• **Brief**
Could you write out all of the data again, word for word?

BEGIN

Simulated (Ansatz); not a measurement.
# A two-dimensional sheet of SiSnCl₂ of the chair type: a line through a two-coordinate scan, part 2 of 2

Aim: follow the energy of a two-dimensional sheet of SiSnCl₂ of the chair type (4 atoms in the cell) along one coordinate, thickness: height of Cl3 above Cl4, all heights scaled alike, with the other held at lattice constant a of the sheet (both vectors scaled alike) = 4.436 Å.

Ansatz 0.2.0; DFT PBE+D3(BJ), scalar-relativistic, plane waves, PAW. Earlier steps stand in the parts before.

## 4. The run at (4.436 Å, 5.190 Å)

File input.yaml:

END

• **Exercise solution**
Simulated (Ansatz); not a measurement.
# A two-dimensional sheet of SiSnCl₂ of the chair type: a line through a two-coordinate scan, part 2 of 2

Aim: follow the energy of a two-dimensional sheet of SiSnCl₂ of the chair type (4 atoms in the cell) along one coordinate, thickness: height of Cl3 above Cl4, all heights scaled alike, with the other held at lattice constant a of the sheet (both vectors scaled alike) = 4.436 Å.

Ansatz 0.2.0; DFT PBE+D3(BJ), scalar-relativistic, plane waves, PAW. Earlier steps stand in the parts before.

## 4. The run at (4.436 Å, 5.190 Å)

File input.yaml:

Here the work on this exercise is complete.